[RECORD SET]:
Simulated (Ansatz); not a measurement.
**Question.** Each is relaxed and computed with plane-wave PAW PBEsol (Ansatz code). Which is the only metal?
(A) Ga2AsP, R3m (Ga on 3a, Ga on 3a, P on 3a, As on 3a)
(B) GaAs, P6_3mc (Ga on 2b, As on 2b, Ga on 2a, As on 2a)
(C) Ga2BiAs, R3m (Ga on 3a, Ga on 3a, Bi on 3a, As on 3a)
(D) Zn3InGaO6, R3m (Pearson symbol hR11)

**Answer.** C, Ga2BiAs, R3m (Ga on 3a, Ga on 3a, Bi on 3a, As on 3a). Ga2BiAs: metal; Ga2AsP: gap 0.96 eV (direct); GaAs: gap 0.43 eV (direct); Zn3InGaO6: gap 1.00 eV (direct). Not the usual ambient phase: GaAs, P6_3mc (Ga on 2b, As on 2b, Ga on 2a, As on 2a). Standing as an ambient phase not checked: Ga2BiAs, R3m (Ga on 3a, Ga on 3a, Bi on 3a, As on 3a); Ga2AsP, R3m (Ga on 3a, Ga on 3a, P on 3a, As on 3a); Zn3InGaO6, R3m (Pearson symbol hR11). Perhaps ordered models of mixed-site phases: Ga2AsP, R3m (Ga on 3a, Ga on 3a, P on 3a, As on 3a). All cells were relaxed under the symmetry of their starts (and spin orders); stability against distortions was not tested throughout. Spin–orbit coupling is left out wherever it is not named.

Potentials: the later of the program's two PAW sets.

[ACTION ITEM]:
Starting at the line above that holds "(D) Zn3InGaO6, R3m (Pearson symbol hR11)" and ending at the line that holds "is not named.", transcribe each line exactly and include no other lines.

[EXERCISE RESULT]:
(D) Zn3InGaO6, R3m (Pearson symbol hR11)

**Answer.** C, Ga2BiAs, R3m (Ga on 3a, Ga on 3a, Bi on 3a, As on 3a). Ga2BiAs: metal; Ga2AsP: gap 0.96 eV (direct); GaAs: gap 0.43 eV (direct); Zn3InGaO6: gap 1.00 eV (direct). Not the usual ambient phase: GaAs, P6_3mc (Ga on 2b, As on 2b, Ga on 2a, As on 2a). Standing as an ambient phase not checked: Ga2BiAs, R3m (Ga on 3a, Ga on 3a, Bi on 3a, As on 3a); Ga2AsP, R3m (Ga on 3a, Ga on 3a, P on 3a, As on 3a); Zn3InGaO6, R3m (Pearson symbol hR11). Perhaps ordered models of mixed-site phases: Ga2AsP, R3m (Ga on 3a, Ga on 3a, P on 3a, As on 3a). All cells were relaxed under the symmetry of their starts (and spin orders); stability against distortions was not tested throughout. Spin–orbit coupling is left out wherever it is not named.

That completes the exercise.